- Data supplied
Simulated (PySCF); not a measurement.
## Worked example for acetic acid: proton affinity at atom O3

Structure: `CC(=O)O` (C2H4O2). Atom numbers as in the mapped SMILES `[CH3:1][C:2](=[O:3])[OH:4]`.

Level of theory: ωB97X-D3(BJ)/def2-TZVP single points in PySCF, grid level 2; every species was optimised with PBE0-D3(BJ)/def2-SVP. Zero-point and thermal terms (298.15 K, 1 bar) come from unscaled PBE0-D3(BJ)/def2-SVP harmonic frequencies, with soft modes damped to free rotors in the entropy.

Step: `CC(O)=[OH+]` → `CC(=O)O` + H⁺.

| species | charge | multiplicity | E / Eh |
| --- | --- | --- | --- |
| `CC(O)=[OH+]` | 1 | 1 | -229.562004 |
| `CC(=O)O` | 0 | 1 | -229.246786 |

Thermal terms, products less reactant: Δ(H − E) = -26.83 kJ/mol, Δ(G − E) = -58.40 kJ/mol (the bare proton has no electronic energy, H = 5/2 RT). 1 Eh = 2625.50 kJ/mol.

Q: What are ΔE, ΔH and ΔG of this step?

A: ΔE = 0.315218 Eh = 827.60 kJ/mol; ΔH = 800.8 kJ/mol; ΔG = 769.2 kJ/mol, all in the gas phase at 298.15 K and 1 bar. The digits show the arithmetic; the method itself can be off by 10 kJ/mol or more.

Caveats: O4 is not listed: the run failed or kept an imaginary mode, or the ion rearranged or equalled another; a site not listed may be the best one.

- Work order
Your task is to retype the whole listing, keeping every word exactly as it is.

- Task solution
Simulated (PySCF); not a measurement.
## Worked example for acetic acid: proton affinity at atom O3

Structure: `CC(=O)O` (C2H4O2). Atom numbers as in the mapped SMILES `[CH3:1][C:2](=[O:3])[OH:4]`.

Level of theory: ωB97X-D3(BJ)/def2-TZVP single points in PySCF, grid level 2; every species was optimised with PBE0-D3(BJ)/def2-SVP. Zero-point and thermal terms (298.15 K, 1 bar) come from unscaled PBE0-D3(BJ)/def2-SVP harmonic frequencies, with soft modes damped to free rotors in the entropy.

Step: `CC(O)=[OH+]` → `CC(=O)O` + H⁺.

| species | charge | multiplicity | E / Eh |
| --- | --- | --- | --- |
| `CC(O)=[OH+]` | 1 | 1 | -229.562004 |
| `CC(=O)O` | 0 | 1 | -229.246786 |

Thermal terms, products less reactant: Δ(H − E) = -26.83 kJ/mol, Δ(G − E) = -58.40 kJ/mol (the bare proton has no electronic energy, H = 5/2 RT). 1 Eh = 2625.50 kJ/mol.

Q: What are ΔE, ΔH and ΔG of this step?

A: ΔE = 0.315218 Eh = 827.60 kJ/mol; ΔH = 800.8 kJ/mol; ΔG = 769.2 kJ/mol, all in the gas phase at 298.15 K and 1 bar. The digits show the arithmetic; the method itself can be off by 10 kJ/mol or more.

Caveats: O4 is not listed: the run failed or kept an imaginary mode, or the ion rearranged or equalled another; a site not listed may be the best one.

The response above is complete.